TASK ITEM: Down to the last line, restate the listing below exactly.

━━ DATASET RECORDS ━━
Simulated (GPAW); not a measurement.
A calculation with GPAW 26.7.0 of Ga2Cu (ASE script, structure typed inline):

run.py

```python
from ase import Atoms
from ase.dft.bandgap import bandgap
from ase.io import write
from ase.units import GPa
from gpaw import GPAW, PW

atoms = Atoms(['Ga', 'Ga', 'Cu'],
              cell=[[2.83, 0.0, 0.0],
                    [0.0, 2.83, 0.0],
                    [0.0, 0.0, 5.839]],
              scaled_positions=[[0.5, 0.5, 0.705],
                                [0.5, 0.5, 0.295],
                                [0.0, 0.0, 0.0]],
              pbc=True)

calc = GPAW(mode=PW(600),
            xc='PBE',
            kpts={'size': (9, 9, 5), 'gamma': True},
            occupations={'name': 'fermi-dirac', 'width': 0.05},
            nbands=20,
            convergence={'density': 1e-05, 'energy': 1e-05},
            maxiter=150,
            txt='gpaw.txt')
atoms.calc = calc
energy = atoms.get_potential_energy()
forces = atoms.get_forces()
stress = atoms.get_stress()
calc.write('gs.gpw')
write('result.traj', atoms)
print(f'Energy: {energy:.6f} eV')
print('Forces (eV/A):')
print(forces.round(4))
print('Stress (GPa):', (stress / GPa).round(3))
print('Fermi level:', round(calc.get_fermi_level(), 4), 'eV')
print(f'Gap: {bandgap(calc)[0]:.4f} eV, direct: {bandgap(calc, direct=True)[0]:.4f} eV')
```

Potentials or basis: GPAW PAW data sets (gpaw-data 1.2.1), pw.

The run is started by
━━━

EXERCISE RESPONSE:
Simulated (GPAW); not a measurement.
A calculation with GPAW 26.7.0 of Ga2Cu (ASE script, structure typed inline):

run.py

```python
from ase import Atoms
from ase.dft.bandgap import bandgap
from ase.io import write
from ase.units import GPa
from gpaw import GPAW, PW

atoms = Atoms(['Ga', 'Ga', 'Cu'],
              cell=[[2.83, 0.0, 0.0],
                    [0.0, 2.83, 0.0],
                    [0.0, 0.0, 5.839]],
              scaled_positions=[[0.5, 0.5, 0.705],
                                [0.5, 0.5, 0.295],
                                [0.0, 0.0, 0.0]],
              pbc=True)

calc = GPAW(mode=PW(600),
            xc='PBE',
            kpts={'size': (9, 9, 5), 'gamma': True},
            occupations={'name': 'fermi-dirac', 'width': 0.05},
            nbands=20,
            convergence={'density': 1e-05, 'energy': 1e-05},
            maxiter=150,
            txt='gpaw.txt')
atoms.calc = calc
energy = atoms.get_potential_energy()
forces = atoms.get_forces()
stress = atoms.get_stress()
calc.write('gs.gpw')
write('result.traj', atoms)
print(f'Energy: {energy:.6f} eV')
print('Forces (eV/A):')
print(forces.round(4))
print('Stress (GPa):', (stress / GPa).round(3))
print('Fermi level:', round(calc.get_fermi_level(), 4), 'eV')
print(f'Gap: {bandgap(calc)[0]:.4f} eV, direct: {bandgap(calc, direct=True)[0]:.4f} eV')
```

Potentials or basis: GPAW PAW data sets (gpaw-data 1.2.1), pw.

The run is started by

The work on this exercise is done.